# [Assignment]
What you return must match the records exactly.

# [Stored data]
Segment Open

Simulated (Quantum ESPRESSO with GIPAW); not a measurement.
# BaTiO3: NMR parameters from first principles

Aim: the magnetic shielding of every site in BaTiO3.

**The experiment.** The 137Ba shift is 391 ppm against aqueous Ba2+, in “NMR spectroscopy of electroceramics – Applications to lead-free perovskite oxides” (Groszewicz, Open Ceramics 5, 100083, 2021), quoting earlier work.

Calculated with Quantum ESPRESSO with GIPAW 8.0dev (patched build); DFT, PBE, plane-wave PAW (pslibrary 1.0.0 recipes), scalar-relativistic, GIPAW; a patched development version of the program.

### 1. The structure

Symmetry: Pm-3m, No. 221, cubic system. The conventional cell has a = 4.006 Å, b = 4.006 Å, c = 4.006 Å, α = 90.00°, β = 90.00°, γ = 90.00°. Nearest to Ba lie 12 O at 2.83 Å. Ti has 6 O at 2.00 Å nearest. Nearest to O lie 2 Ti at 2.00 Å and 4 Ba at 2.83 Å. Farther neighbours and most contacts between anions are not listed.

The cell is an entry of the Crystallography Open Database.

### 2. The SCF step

Segment Closed

# [Response area]
Simulated (Quantum ESPRESSO with GIPAW); not a measurement.
# BaTiO3: NMR parameters from first principles

Aim: the magnetic shielding of every site in BaTiO3.

**The experiment.** The 137Ba shift is 391 ppm against aqueous Ba2+, in “NMR spectroscopy of electroceramics – Applications to lead-free perovskite oxides” (Groszewicz, Open Ceramics 5, 100083, 2021), quoting earlier work.

Calculated with Quantum ESPRESSO with GIPAW 8.0dev (patched build); DFT, PBE, plane-wave PAW (pslibrary 1.0.0 recipes), scalar-relativistic, GIPAW; a patched development version of the program.

### 1. The structure

Symmetry: Pm-3m, No. 221, cubic system. The conventional cell has a = 4.006 Å, b = 4.006 Å, c = 4.006 Å, α = 90.00°, β = 90.00°, γ = 90.00°. Nearest to Ba lie 12 O at 2.83 Å. Ti has 6 O at 2.00 Å nearest. Nearest to O lie 2 Ti at 2.00 Å and 4 Ba at 2.83 Å. Farther neighbours and most contacts between anions are not listed.

The cell is an entry of the Crystallography Open Database.

### 2. The SCF step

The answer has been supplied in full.